Data under study:
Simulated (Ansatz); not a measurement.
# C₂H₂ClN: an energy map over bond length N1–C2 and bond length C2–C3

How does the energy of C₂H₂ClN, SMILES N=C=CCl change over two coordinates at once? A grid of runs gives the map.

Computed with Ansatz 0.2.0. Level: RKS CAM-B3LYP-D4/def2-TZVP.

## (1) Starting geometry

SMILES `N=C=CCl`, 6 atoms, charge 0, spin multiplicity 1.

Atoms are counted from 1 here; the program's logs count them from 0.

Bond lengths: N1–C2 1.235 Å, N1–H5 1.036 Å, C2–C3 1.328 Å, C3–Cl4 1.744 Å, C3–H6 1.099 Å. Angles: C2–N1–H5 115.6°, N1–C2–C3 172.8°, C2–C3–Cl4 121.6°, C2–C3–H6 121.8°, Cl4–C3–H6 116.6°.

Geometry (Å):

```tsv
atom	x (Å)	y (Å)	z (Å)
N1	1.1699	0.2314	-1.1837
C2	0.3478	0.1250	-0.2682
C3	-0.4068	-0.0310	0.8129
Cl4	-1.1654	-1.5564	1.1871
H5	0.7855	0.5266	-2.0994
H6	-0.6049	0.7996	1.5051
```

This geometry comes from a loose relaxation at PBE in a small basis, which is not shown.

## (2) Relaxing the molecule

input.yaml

Assigned task:
Taking the entries from their first line through the line with "## (2) Relaxing the molecule", inclusive, restate each line word for word and give nothing else.

Task answer:
Simulated (Ansatz); not a measurement.
# C₂H₂ClN: an energy map over bond length N1–C2 and bond length C2–C3

How does the energy of C₂H₂ClN, SMILES N=C=CCl change over two coordinates at once? A grid of runs gives the map.

Computed with Ansatz 0.2.0. Level: RKS CAM-B3LYP-D4/def2-TZVP.

## (1) Starting geometry

SMILES `N=C=CCl`, 6 atoms, charge 0, spin multiplicity 1.

Atoms are counted from 1 here; the program's logs count them from 0.

Bond lengths: N1–C2 1.235 Å, N1–H5 1.036 Å, C2–C3 1.328 Å, C3–Cl4 1.744 Å, C3–H6 1.099 Å. Angles: C2–N1–H5 115.6°, N1–C2–C3 172.8°, C2–C3–Cl4 121.6°, C2–C3–H6 121.8°, Cl4–C3–H6 116.6°.

Geometry (Å):

```tsv
atom	x (Å)	y (Å)	z (Å)
N1	1.1699	0.2314	-1.1837
C2	0.3478	0.1250	-0.2682
C3	-0.4068	-0.0310	0.8129
Cl4	-1.1654	-1.5564	1.1871
H5	0.7855	0.5266	-2.0994
H6	-0.6049	0.7996	1.5051
```

This geometry comes from a loose relaxation at PBE in a small basis, which is not shown.

## (2) Relaxing the molecule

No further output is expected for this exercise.